SOURCE INFORMATION:
**********
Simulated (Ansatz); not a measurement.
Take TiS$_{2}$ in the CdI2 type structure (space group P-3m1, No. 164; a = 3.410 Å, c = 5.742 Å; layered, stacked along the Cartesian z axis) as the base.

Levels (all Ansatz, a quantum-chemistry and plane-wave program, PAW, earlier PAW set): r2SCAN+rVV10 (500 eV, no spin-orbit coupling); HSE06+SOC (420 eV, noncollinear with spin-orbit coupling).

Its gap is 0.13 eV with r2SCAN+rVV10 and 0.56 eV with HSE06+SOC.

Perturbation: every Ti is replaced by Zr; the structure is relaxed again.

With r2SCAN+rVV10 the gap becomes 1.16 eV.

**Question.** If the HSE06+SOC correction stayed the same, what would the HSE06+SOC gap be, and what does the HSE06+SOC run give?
**********

BRIEF: Print each entry above word for word, leaving none out.

ANSWER AREA:
Simulated (Ansatz); not a measurement.
Take TiS$_{2}$ in the CdI2 type structure (space group P-3m1, No. 164; a = 3.410 Å, c = 5.742 Å; layered, stacked along the Cartesian z axis) as the base.

Levels (all Ansatz, a quantum-chemistry and plane-wave program, PAW, earlier PAW set): r2SCAN+rVV10 (500 eV, no spin-orbit coupling); HSE06+SOC (420 eV, noncollinear with spin-orbit coupling).

Its gap is 0.13 eV with r2SCAN+rVV10 and 0.56 eV with HSE06+SOC.

Perturbation: every Ti is replaced by Zr; the structure is relaxed again.

With r2SCAN+rVV10 the gap becomes 1.16 eV.

**Question.** If the HSE06+SOC correction stayed the same, what would the HSE06+SOC gap be, and what does the HSE06+SOC run give?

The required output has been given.